- **Work item**
Transcribe exactly each line of the entries, from the opening line to the line with "The volume per atom goes from 9.30 to 8.77", with both of those lines included.

** Opening Stored data block **

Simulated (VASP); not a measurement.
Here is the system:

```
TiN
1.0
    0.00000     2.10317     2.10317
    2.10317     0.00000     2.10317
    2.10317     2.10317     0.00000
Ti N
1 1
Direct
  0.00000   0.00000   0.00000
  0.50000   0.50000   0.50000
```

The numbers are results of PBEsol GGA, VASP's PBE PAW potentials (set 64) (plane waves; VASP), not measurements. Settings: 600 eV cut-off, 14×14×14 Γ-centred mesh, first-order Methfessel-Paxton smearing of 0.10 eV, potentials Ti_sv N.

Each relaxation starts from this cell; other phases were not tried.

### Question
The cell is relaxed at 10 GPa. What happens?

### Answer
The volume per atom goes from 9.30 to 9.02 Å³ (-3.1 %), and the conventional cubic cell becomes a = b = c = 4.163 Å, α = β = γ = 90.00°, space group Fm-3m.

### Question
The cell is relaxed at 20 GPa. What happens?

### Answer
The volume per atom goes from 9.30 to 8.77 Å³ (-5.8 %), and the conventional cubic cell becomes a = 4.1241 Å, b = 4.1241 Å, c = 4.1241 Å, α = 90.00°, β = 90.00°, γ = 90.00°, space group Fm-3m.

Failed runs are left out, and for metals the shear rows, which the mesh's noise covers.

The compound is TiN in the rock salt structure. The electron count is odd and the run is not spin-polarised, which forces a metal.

** Closing Stored data block **

- **Task response**
Simulated (VASP); not a measurement.
Here is the system:

```
TiN
1.0
    0.00000     2.10317     2.10317
    2.10317     0.00000     2.10317
    2.10317     2.10317     0.00000
Ti N
1 1
Direct
  0.00000   0.00000   0.00000
  0.50000   0.50000   0.50000
```

The numbers are results of PBEsol GGA, VASP's PBE PAW potentials (set 64) (plane waves; VASP), not measurements. Settings: 600 eV cut-off, 14×14×14 Γ-centred mesh, first-order Methfessel-Paxton smearing of 0.10 eV, potentials Ti_sv N.

Each relaxation starts from this cell; other phases were not tried.

### Question
The cell is relaxed at 10 GPa. What happens?

### Answer
The volume per atom goes from 9.30 to 9.02 Å³ (-3.1 %), and the conventional cubic cell becomes a = b = c = 4.163 Å, α = β = γ = 90.00°, space group Fm-3m.

### Question
The cell is relaxed at 20 GPa. What happens?

### Answer
The volume per atom goes from 9.30 to 8.77 Å³ (-5.8 %), and the conventional cubic cell becomes a = 4.1241 Å, b = 4.1241 Å, c = 4.1241 Å, α = 90.00°, β = 90.00°, γ = 90.00°, space group Fm-3m.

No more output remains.